*Data excerpts*:
----------
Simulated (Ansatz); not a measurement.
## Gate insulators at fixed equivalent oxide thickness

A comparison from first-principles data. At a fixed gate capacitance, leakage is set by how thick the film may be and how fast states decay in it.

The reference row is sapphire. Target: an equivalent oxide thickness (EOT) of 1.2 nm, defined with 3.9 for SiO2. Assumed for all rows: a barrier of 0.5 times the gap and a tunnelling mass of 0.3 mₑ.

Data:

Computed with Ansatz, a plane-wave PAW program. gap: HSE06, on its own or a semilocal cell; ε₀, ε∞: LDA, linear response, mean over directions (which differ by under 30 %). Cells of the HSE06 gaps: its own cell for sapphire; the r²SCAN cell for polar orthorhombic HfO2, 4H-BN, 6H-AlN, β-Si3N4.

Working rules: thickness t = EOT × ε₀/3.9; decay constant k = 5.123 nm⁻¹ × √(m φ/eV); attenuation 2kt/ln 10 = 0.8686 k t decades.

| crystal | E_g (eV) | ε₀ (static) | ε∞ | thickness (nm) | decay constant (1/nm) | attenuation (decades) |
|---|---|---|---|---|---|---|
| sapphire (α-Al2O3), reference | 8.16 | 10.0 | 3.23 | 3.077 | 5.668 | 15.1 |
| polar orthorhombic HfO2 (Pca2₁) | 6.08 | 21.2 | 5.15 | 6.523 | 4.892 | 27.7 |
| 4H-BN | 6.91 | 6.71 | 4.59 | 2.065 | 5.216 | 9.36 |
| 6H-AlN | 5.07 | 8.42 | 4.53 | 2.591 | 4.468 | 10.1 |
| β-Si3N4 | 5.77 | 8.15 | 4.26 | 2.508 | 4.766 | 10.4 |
----------

*Action item*:
What is needed is an exact reproduction of the data.

*Answer section*:
Simulated (Ansatz); not a measurement.
## Gate insulators at fixed equivalent oxide thickness

A comparison from first-principles data. At a fixed gate capacitance, leakage is set by how thick the film may be and how fast states decay in it.

The reference row is sapphire. Target: an equivalent oxide thickness (EOT) of 1.2 nm, defined with 3.9 for SiO2. Assumed for all rows: a barrier of 0.5 times the gap and a tunnelling mass of 0.3 mₑ.

Data:

Computed with Ansatz, a plane-wave PAW program. gap: HSE06, on its own or a semilocal cell; ε₀, ε∞: LDA, linear response, mean over directions (which differ by under 30 %). Cells of the HSE06 gaps: its own cell for sapphire; the r²SCAN cell for polar orthorhombic HfO2, 4H-BN, 6H-AlN, β-Si3N4.

Working rules: thickness t = EOT × ε₀/3.9; decay constant k = 5.123 nm⁻¹ × √(m φ/eV); attenuation 2kt/ln 10 = 0.8686 k t decades.

| crystal | E_g (eV) | ε₀ (static) | ε∞ | thickness (nm) | decay constant (1/nm) | attenuation (decades) |
|---|---|---|---|---|---|---|
| sapphire (α-Al2O3), reference | 8.16 | 10.0 | 3.23 | 3.077 | 5.668 | 15.1 |
| polar orthorhombic HfO2 (Pca2₁) | 6.08 | 21.2 | 5.15 | 6.523 | 4.892 | 27.7 |
| 4H-BN | 6.91 | 6.71 | 4.59 | 2.065 | 5.216 | 9.36 |
| 6H-AlN | 5.07 | 8.42 | 4.53 | 2.591 | 4.468 | 10.1 |
| β-Si3N4 | 5.77 | 8.15 | 4.26 | 2.508 | 4.766 | 10.4 |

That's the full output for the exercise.